**Assigned task:** Produce as output only the lines below starting at the line with "- R1234ze(Z), cooling COP: 5.38" and continuing through the line with "- R1234ze(Z), refrigerating", each one exactly as written.

═══ Available data ═══

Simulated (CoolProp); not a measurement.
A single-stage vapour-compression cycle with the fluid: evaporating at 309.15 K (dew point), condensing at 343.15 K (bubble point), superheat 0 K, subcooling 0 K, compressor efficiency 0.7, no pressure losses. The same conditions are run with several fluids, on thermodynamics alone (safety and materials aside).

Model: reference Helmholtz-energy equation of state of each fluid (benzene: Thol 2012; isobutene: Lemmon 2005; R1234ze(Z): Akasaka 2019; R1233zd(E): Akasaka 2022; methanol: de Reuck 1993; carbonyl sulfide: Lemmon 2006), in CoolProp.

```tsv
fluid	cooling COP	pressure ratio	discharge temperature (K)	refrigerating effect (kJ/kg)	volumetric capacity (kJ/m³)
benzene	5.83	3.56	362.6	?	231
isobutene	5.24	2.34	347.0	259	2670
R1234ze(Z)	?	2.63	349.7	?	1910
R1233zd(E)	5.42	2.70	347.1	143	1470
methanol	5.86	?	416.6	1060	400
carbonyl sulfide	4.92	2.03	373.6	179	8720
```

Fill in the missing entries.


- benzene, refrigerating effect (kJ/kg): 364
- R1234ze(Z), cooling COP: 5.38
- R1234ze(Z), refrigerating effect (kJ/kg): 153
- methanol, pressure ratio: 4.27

═══

**Written response:**
- R1234ze(Z), cooling COP: 5.38
- R1234ze(Z), refrigerating effect (kJ/kg): 153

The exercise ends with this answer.